== REQUIRED ACTION ==
Using the data below, output the first line and every line after it up to and including the line containing "## Step 1: Starting point", exactly as written and with nothing added.

== DATA SHOWN ==
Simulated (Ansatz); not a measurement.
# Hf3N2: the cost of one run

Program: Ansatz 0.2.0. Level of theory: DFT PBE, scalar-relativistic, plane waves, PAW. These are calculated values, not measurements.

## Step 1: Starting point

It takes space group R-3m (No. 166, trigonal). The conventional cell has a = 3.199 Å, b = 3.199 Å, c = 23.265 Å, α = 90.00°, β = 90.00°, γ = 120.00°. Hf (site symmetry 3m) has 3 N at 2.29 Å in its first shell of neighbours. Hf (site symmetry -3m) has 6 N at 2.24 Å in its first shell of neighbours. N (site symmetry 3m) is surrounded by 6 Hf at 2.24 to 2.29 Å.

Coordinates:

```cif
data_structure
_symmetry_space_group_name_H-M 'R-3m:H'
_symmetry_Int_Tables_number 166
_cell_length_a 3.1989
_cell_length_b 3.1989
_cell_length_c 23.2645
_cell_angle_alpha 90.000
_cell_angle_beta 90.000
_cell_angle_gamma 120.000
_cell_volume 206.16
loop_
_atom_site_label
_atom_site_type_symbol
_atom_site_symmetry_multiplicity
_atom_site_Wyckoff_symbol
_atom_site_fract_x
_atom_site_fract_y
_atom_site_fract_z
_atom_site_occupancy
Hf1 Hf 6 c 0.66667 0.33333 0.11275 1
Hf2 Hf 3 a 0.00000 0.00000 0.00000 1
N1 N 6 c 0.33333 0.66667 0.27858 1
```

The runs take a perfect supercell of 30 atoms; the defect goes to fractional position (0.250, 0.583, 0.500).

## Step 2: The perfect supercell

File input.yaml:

== ANSWER BOX ==
Simulated (Ansatz); not a measurement.
# Hf3N2: the cost of one run

Program: Ansatz 0.2.0. Level of theory: DFT PBE, scalar-relativistic, plane waves, PAW. These are calculated values, not measurements.

## Step 1: Starting point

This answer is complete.